ASSIGNMENT -> Lines from the top of the entries down to the line with "- Energy extrapolated" must be set down exactly as they stand, with both ends retained.

Content starts

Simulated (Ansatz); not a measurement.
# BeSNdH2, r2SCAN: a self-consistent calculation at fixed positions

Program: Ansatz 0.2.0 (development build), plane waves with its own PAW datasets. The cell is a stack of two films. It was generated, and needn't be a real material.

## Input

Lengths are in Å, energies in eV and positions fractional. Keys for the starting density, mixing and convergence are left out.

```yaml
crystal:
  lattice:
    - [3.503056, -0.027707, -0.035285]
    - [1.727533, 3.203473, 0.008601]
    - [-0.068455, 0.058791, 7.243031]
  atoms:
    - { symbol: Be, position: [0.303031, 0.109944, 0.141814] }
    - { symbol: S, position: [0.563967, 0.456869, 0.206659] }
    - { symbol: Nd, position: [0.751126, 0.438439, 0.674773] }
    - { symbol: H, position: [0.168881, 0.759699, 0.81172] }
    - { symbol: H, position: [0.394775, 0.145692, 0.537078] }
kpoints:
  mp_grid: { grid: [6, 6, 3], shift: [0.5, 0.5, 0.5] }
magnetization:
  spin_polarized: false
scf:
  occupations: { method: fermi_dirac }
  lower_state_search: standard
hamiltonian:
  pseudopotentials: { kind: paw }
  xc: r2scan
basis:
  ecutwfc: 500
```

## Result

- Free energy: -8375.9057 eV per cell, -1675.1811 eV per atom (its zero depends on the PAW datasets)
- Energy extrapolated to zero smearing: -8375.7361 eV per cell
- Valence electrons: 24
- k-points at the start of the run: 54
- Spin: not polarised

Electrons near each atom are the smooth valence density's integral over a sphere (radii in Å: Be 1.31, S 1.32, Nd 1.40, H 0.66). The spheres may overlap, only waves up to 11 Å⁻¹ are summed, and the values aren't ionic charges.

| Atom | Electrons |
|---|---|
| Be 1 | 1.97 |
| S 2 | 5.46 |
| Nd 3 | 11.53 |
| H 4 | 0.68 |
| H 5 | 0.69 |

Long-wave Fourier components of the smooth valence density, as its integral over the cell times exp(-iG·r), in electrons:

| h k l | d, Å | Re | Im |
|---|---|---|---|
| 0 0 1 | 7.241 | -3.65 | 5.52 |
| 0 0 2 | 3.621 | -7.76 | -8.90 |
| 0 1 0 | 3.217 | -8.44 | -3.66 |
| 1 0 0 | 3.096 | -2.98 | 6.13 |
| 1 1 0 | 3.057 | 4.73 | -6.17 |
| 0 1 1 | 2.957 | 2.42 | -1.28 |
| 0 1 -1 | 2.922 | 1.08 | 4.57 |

Content ends

RESULT ->
Simulated (Ansatz); not a measurement.
# BeSNdH2, r2SCAN: a self-consistent calculation at fixed positions

Program: Ansatz 0.2.0 (development build), plane waves with its own PAW datasets. The cell is a stack of two films. It was generated, and needn't be a real material.

## Input

Lengths are in Å, energies in eV and positions fractional. Keys for the starting density, mixing and convergence are left out.

```yaml
crystal:
  lattice:
    - [3.503056, -0.027707, -0.035285]
    - [1.727533, 3.203473, 0.008601]
    - [-0.068455, 0.058791, 7.243031]
  atoms:
    - { symbol: Be, position: [0.303031, 0.109944, 0.141814] }
    - { symbol: S, position: [0.563967, 0.456869, 0.206659] }
    - { symbol: Nd, position: [0.751126, 0.438439, 0.674773] }
    - { symbol: H, position: [0.168881, 0.759699, 0.81172] }
    - { symbol: H, position: [0.394775, 0.145692, 0.537078] }
kpoints:
  mp_grid: { grid: [6, 6, 3], shift: [0.5, 0.5, 0.5] }
magnetization:
  spin_polarized: false
scf:
  occupations: { method: fermi_dirac }
  lower_state_search: standard
hamiltonian:
  pseudopotentials: { kind: paw }
  xc: r2scan
basis:
  ecutwfc: 500
```

## Result

- Free energy: -8375.9057 eV per cell, -1675.1811 eV per atom (its zero depends on the PAW datasets)
- Energy extrapolated to zero smearing: -8375.7361 eV per cell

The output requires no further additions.